→ DATASET RECORDS
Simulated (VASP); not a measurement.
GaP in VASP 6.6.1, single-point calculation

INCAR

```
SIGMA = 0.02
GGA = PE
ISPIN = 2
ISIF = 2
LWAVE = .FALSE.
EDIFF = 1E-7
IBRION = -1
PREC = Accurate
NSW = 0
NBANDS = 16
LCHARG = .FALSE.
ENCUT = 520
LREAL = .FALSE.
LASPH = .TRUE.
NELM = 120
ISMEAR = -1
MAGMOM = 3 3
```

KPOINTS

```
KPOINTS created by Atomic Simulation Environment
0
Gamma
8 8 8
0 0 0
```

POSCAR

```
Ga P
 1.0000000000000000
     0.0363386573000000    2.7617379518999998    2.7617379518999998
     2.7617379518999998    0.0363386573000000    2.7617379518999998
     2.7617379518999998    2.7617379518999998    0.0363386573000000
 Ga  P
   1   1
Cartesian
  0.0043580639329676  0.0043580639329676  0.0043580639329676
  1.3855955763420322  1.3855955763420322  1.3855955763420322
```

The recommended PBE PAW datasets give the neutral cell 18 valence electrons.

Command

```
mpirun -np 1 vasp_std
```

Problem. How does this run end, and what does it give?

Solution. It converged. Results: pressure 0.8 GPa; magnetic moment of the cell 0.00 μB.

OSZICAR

→ REQUIRED ACTION
Only the lines from the first line of the records through the line containing "Solution. It converged." should be repeated, exactly as they appear.

→ EXERCISE RESULT
Simulated (VASP); not a measurement.
GaP in VASP 6.6.1, single-point calculation

INCAR

```
SIGMA = 0.02
GGA = PE
ISPIN = 2
ISIF = 2
LWAVE = .FALSE.
EDIFF = 1E-7
IBRION = -1
PREC = Accurate
NSW = 0
NBANDS = 16
LCHARG = .FALSE.
ENCUT = 520
LREAL = .FALSE.
LASPH = .TRUE.
NELM = 120
ISMEAR = -1
MAGMOM = 3 3
```

KPOINTS

```
KPOINTS created by Atomic Simulation Environment
0
Gamma
8 8 8
0 0 0
```

POSCAR

```
Ga P
 1.0000000000000000
     0.0363386573000000    2.7617379518999998    2.7617379518999998
     2.7617379518999998    0.0363386573000000    2.7617379518999998
     2.7617379518999998    2.7617379518999998    0.0363386573000000
 Ga  P
   1   1
Cartesian
  0.0043580639329676  0.0043580639329676  0.0043580639329676
  1.3855955763420322  1.3855955763420322  1.3855955763420322
```

The recommended PBE PAW datasets give the neutral cell 18 valence electrons.

Command

```
mpirun -np 1 vasp_std
```

Problem. How does this run end, and what does it give?

Solution. It converged. Results: pressure 0.8 GPa; magnetic moment of the cell 0.00 μB.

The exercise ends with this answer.